Requirement: Without a single alteration, write the listing out again.

Start of Stored data

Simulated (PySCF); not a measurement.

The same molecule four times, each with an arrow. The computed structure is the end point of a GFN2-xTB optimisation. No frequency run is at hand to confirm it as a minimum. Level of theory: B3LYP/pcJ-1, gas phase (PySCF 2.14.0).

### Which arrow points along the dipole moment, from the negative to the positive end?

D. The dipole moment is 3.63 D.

End of Stored data

Exercise answer:
Simulated (PySCF); not a measurement.

The same molecule four times, each with an arrow. The computed structure is the end point of a GFN2-xTB optimisation. No frequency run is at hand to confirm it as a minimum. Level of theory: B3LYP/pcJ-1, gas phase (PySCF 2.14.0).

### Which arrow points along the dipole moment, from the negative to the positive end?

D. The dipole moment is 3.63 D.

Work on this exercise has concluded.